DATASET EXTRACT START

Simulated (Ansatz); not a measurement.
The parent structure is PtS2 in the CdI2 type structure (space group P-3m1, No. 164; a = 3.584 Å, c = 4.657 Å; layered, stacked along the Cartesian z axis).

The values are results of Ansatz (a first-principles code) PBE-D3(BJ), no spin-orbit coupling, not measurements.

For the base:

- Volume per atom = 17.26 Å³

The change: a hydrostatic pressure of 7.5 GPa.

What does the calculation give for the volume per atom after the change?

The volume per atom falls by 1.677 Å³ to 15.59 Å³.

DATASET EXTRACT END

ACTION ITEM: Exactly as written above, please repeat the entries.

TASK ANSWER:
Simulated (Ansatz); not a measurement.
The parent structure is PtS2 in the CdI2 type structure (space group P-3m1, No. 164; a = 3.584 Å, c = 4.657 Å; layered, stacked along the Cartesian z axis).

The values are results of Ansatz (a first-principles code) PBE-D3(BJ), no spin-orbit coupling, not measurements.

For the base:

- Volume per atom = 17.26 Å³

The change: a hydrostatic pressure of 7.5 GPa.

What does the calculation give for the volume per atom after the change?

The volume per atom falls by 1.677 Å³ to 15.59 Å³.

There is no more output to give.